◆ **Dataset excerpts**:
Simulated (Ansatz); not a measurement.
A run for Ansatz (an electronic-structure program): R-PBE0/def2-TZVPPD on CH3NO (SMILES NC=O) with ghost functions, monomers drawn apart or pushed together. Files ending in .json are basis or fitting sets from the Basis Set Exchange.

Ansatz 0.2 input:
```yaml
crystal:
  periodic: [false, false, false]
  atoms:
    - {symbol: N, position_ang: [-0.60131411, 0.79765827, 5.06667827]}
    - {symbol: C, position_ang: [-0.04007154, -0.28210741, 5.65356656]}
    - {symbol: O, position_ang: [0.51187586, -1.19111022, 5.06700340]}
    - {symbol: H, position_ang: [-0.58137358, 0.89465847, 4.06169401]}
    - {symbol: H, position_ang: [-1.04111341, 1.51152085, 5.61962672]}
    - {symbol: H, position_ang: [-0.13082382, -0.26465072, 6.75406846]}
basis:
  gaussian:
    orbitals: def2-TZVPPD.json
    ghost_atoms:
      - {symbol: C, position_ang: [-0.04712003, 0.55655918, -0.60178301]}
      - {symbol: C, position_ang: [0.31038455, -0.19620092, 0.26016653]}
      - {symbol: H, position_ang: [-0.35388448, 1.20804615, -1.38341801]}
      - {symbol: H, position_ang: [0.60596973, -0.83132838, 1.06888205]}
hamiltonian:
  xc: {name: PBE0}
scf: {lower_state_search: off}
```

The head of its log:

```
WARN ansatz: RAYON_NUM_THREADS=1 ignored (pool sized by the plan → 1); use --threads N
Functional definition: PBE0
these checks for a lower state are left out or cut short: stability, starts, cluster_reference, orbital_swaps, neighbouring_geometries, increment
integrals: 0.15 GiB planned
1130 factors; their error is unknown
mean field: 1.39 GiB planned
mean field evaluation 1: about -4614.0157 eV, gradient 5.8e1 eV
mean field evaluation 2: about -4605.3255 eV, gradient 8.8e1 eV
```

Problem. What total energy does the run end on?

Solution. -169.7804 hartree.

◆ **Required action**: Taking the entries from their first line through the line with "Problem. What total", inclusive, restate each line word for word and give nothing else.

◆ **Exercise output**:
Simulated (Ansatz); not a measurement.
A run for Ansatz (an electronic-structure program): R-PBE0/def2-TZVPPD on CH3NO (SMILES NC=O) with ghost functions, monomers drawn apart or pushed together. Files ending in .json are basis or fitting sets from the Basis Set Exchange.

Ansatz 0.2 input:
```yaml
crystal:
  periodic: [false, false, false]
  atoms:
    - {symbol: N, position_ang: [-0.60131411, 0.79765827, 5.06667827]}
    - {symbol: C, position_ang: [-0.04007154, -0.28210741, 5.65356656]}
    - {symbol: O, position_ang: [0.51187586, -1.19111022, 5.06700340]}
    - {symbol: H, position_ang: [-0.58137358, 0.89465847, 4.06169401]}
    - {symbol: H, position_ang: [-1.04111341, 1.51152085, 5.61962672]}
    - {symbol: H, position_ang: [-0.13082382, -0.26465072, 6.75406846]}
basis:
  gaussian:
    orbitals: def2-TZVPPD.json
    ghost_atoms:
      - {symbol: C, position_ang: [-0.04712003, 0.55655918, -0.60178301]}
      - {symbol: C, position_ang: [0.31038455, -0.19620092, 0.26016653]}
      - {symbol: H, position_ang: [-0.35388448, 1.20804615, -1.38341801]}
      - {symbol: H, position_ang: [0.60596973, -0.83132838, 1.06888205]}
hamiltonian:
  xc: {name: PBE0}
scf: {lower_state_search: off}
```

The head of its log:

```
WARN ansatz: RAYON_NUM_THREADS=1 ignored (pool sized by the plan → 1); use --threads N
Functional definition: PBE0
these checks for a lower state are left out or cut short: stability, starts, cluster_reference, orbital_swaps, neighbouring_geometries, increment
integrals: 0.15 GiB planned
1130 factors; their error is unknown
mean field: 1.39 GiB planned
mean field evaluation 1: about -4614.0157 eV, gradient 5.8e1 eV
mean field evaluation 2: about -4605.3255 eV, gradient 8.8e1 eV
```

Problem. What total energy does the run end on?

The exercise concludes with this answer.